## Required action
Give again, word for word, each line from the top of the listing through the line that holds "The cell comes".

★ ★ ★

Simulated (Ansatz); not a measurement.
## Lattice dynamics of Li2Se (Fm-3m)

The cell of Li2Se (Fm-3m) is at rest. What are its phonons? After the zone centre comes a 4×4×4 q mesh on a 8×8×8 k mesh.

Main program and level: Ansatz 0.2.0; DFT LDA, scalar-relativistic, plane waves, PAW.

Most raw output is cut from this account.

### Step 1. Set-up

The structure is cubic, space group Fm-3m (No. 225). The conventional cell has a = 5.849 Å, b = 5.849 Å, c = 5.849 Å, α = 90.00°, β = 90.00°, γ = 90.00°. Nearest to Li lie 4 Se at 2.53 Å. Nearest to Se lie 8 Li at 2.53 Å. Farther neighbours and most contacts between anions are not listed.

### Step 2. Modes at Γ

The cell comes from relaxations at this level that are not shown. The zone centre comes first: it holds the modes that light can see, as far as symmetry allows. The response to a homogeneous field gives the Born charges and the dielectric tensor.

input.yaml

★ ★ ★

## Answer section
Simulated (Ansatz); not a measurement.
## Lattice dynamics of Li2Se (Fm-3m)

The cell of Li2Se (Fm-3m) is at rest. What are its phonons? After the zone centre comes a 4×4×4 q mesh on a 8×8×8 k mesh.

Main program and level: Ansatz 0.2.0; DFT LDA, scalar-relativistic, plane waves, PAW.

Most raw output is cut from this account.

### Step 1. Set-up

The structure is cubic, space group Fm-3m (No. 225). The conventional cell has a = 5.849 Å, b = 5.849 Å, c = 5.849 Å, α = 90.00°, β = 90.00°, γ = 90.00°. Nearest to Li lie 4 Se at 2.53 Å. Nearest to Se lie 8 Li at 2.53 Å. Farther neighbours and most contacts between anions are not listed.

### Step 2. Modes at Γ

The cell comes from relaxations at this level that are not shown. The zone centre comes first: it holds the modes that light can see, as far as symmetry allows. The response to a homogeneous field gives the Born charges and the dielectric tensor.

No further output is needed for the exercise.